- SOURCE MATERIAL
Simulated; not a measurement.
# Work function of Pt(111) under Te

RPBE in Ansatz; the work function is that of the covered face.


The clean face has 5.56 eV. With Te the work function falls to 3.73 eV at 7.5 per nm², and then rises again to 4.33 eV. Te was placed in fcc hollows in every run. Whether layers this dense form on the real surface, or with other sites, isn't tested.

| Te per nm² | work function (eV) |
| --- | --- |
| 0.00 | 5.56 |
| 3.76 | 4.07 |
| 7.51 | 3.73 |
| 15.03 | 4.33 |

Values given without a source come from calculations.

- BRIEF
Exactly as they appear, please write out the lines from the opening of the listing above down to the line containing "15.03 | 4.33 |", with both end lines included.

- EXERCISE SOLUTION
Simulated; not a measurement.
# Work function of Pt(111) under Te

RPBE in Ansatz; the work function is that of the covered face.


The clean face has 5.56 eV. With Te the work function falls to 3.73 eV at 7.5 per nm², and then rises again to 4.33 eV. Te was placed in fcc hollows in every run. Whether layers this dense form on the real surface, or with other sites, isn't tested.

| Te per nm² | work function (eV) |
| --- | --- |
| 0.00 | 5.56 |
| 3.76 | 4.07 |
| 7.51 | 3.73 |
| 15.03 | 4.33 |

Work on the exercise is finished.